▶ **Data listing**:
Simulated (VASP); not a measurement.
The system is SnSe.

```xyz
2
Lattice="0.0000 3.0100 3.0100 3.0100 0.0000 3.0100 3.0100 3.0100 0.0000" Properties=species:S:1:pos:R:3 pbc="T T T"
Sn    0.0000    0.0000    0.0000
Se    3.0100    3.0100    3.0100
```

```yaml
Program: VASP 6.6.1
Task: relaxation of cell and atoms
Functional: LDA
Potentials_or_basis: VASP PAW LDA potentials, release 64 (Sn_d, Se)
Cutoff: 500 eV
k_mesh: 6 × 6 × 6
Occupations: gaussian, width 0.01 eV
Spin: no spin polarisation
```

▶ **Assigned task**: Retype every entry word for word.

▶ **Response**:
Simulated (VASP); not a measurement.
The system is SnSe.

```xyz
2
Lattice="0.0000 3.0100 3.0100 3.0100 0.0000 3.0100 3.0100 3.0100 0.0000" Properties=species:S:1:pos:R:3 pbc="T T T"
Sn    0.0000    0.0000    0.0000
Se    3.0100    3.0100    3.0100
```

```yaml
Program: VASP 6.6.1
Task: relaxation of cell and atoms
Functional: LDA
Potentials_or_basis: VASP PAW LDA potentials, release 64 (Sn_d, Se)
Cutoff: 500 eV
k_mesh: 6 × 6 × 6
Occupations: gaussian, width 0.01 eV
Spin: no spin polarisation
```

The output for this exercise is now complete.